Activity: Nothing but the lines from the start of the records through the line that contains "Space group P6_3/mmc." is to be copied, and each is to be copied exactly.

Recorded information:
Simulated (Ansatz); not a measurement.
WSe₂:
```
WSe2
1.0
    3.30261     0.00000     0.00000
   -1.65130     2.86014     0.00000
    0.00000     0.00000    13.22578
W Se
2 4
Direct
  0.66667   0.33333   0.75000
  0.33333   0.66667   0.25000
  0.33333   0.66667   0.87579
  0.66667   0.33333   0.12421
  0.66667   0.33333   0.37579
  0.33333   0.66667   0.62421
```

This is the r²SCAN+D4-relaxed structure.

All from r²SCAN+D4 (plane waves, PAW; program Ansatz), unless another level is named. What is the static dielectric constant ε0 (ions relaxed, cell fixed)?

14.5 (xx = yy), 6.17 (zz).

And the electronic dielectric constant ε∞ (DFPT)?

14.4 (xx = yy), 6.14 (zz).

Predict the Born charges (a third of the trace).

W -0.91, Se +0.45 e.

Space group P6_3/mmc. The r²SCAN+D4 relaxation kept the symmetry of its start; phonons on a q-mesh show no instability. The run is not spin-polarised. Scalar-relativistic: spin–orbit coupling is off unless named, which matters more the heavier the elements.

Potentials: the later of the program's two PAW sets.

Response area:
Simulated (Ansatz); not a measurement.
WSe₂:
```
WSe2
1.0
    3.30261     0.00000     0.00000
   -1.65130     2.86014     0.00000
    0.00000     0.00000    13.22578
W Se
2 4
Direct
  0.66667   0.33333   0.75000
  0.33333   0.66667   0.25000
  0.33333   0.66667   0.87579
  0.66667   0.33333   0.12421
  0.66667   0.33333   0.37579
  0.33333   0.66667   0.62421
```

This is the r²SCAN+D4-relaxed structure.

All from r²SCAN+D4 (plane waves, PAW; program Ansatz), unless another level is named. What is the static dielectric constant ε0 (ions relaxed, cell fixed)?

14.5 (xx = yy), 6.17 (zz).

And the electronic dielectric constant ε∞ (DFPT)?

14.4 (xx = yy), 6.14 (zz).

Predict the Born charges (a third of the trace).

W -0.91, Se +0.45 e.

Space group P6_3/mmc. The r²SCAN+D4 relaxation kept the symmetry of its start; phonons on a q-mesh show no instability. The run is not spin-polarised. Scalar-relativistic: spin–orbit coupling is off unless named, which matters more the heavier the elements.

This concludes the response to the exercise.